________________________________________
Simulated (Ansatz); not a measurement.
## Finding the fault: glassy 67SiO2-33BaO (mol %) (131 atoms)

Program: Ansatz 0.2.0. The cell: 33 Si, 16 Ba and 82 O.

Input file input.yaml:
________________________________________

> [Work order]:
Please quote the records above exactly, without skipping a line.

> [Answer area]:
Simulated (Ansatz); not a measurement.
## Finding the fault: glassy 67SiO2-33BaO (mol %) (131 atoms)

Program: Ansatz 0.2.0. The cell: 33 Si, 16 Ba and 82 O.

Input file input.yaml:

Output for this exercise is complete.